Repeat the entries that follow from start to finish, keeping every character.

------------

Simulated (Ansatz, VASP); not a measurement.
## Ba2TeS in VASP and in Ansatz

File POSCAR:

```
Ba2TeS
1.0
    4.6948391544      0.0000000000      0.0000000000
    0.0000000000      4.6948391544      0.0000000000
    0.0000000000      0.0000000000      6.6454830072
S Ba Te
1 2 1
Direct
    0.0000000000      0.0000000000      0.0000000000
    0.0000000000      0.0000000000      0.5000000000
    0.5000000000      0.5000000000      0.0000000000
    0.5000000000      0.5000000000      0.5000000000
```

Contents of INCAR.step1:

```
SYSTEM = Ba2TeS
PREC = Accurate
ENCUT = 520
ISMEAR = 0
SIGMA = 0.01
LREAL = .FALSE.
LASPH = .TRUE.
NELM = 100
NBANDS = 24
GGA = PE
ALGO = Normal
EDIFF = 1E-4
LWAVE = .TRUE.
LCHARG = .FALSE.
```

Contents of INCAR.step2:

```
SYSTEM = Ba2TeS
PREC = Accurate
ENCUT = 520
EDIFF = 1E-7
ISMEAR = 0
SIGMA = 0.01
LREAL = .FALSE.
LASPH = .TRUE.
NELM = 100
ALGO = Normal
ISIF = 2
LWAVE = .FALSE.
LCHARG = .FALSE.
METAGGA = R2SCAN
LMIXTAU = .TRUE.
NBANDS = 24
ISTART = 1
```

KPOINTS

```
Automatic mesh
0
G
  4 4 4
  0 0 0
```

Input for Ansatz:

------------

* _Exercise solution_:
Simulated (Ansatz, VASP); not a measurement.
## Ba2TeS in VASP and in Ansatz

File POSCAR:

```
Ba2TeS
1.0
    4.6948391544      0.0000000000      0.0000000000
    0.0000000000      4.6948391544      0.0000000000
    0.0000000000      0.0000000000      6.6454830072
S Ba Te
1 2 1
Direct
    0.0000000000      0.0000000000      0.0000000000
    0.0000000000      0.0000000000      0.5000000000
    0.5000000000      0.5000000000      0.0000000000
    0.5000000000      0.5000000000      0.5000000000
```

Contents of INCAR.step1:

```
SYSTEM = Ba2TeS
PREC = Accurate
ENCUT = 520
ISMEAR = 0
SIGMA = 0.01
LREAL = .FALSE.
LASPH = .TRUE.
NELM = 100
NBANDS = 24
GGA = PE
ALGO = Normal
EDIFF = 1E-4
LWAVE = .TRUE.
LCHARG = .FALSE.
```

Contents of INCAR.step2:

```
SYSTEM = Ba2TeS
PREC = Accurate
ENCUT = 520
EDIFF = 1E-7
ISMEAR = 0
SIGMA = 0.01
LREAL = .FALSE.
LASPH = .TRUE.
NELM = 100
ALGO = Normal
ISIF = 2
LWAVE = .FALSE.
LCHARG = .FALSE.
METAGGA = R2SCAN
LMIXTAU = .TRUE.
NBANDS = 24
ISTART = 1
```

KPOINTS

```
Automatic mesh
0
G
  4 4 4
  0 0 0
```

Input for Ansatz:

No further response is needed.